Segment Start: Data to examine
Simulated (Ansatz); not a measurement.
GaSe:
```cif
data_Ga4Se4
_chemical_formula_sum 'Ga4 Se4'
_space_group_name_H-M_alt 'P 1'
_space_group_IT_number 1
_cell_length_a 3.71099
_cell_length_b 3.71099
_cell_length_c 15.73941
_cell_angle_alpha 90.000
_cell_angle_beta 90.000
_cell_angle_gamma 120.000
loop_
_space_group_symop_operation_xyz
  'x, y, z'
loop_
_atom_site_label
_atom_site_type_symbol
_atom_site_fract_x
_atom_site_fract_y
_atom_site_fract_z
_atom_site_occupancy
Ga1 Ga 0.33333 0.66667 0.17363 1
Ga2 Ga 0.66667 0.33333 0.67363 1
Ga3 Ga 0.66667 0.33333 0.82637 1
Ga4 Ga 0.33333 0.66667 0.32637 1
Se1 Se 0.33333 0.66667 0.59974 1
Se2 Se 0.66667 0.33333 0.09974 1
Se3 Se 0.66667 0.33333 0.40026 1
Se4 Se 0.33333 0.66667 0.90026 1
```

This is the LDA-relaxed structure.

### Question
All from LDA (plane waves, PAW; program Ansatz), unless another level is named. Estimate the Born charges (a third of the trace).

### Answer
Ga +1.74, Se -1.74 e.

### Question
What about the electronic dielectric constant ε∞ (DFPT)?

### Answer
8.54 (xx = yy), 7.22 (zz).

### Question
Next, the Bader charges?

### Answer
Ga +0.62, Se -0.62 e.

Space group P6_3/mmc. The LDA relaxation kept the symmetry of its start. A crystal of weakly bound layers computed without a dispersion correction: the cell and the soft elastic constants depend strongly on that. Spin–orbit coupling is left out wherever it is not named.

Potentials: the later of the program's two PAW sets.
Segment End: Data to examine

### Assignment
Lines from the start of the material through the line containing "Space group P6_3/mmc." are wanted. Write them out exactly.

### Exercise answer
Simulated (Ansatz); not a measurement.
GaSe:
```cif
data_Ga4Se4
_chemical_formula_sum 'Ga4 Se4'
_space_group_name_H-M_alt 'P 1'
_space_group_IT_number 1
_cell_length_a 3.71099
_cell_length_b 3.71099
_cell_length_c 15.73941
_cell_angle_alpha 90.000
_cell_angle_beta 90.000
_cell_angle_gamma 120.000
loop_
_space_group_symop_operation_xyz
  'x, y, z'
loop_
_atom_site_label
_atom_site_type_symbol
_atom_site_fract_x
_atom_site_fract_y
_atom_site_fract_z
_atom_site_occupancy
Ga1 Ga 0.33333 0.66667 0.17363 1
Ga2 Ga 0.66667 0.33333 0.67363 1
Ga3 Ga 0.66667 0.33333 0.82637 1
Ga4 Ga 0.33333 0.66667 0.32637 1
Se1 Se 0.33333 0.66667 0.59974 1
Se2 Se 0.66667 0.33333 0.09974 1
Se3 Se 0.66667 0.33333 0.40026 1
Se4 Se 0.33333 0.66667 0.90026 1
```

This is the LDA-relaxed structure.

### Question
All from LDA (plane waves, PAW; program Ansatz), unless another level is named. Estimate the Born charges (a third of the trace).

### Answer
Ga +1.74, Se -1.74 e.

### Question
What about the electronic dielectric constant ε∞ (DFPT)?

### Answer
8.54 (xx = yy), 7.22 (zz).

### Question
Next, the Bader charges?

### Answer
Ga +0.62, Se -0.62 e.

Space group P6_3/mmc. The LDA relaxation kept the symmetry of its start. A crystal of weakly bound layers computed without a dispersion correction: the cell and the soft elastic constants depend strongly on that. Spin–orbit coupling is left out wherever it is not named.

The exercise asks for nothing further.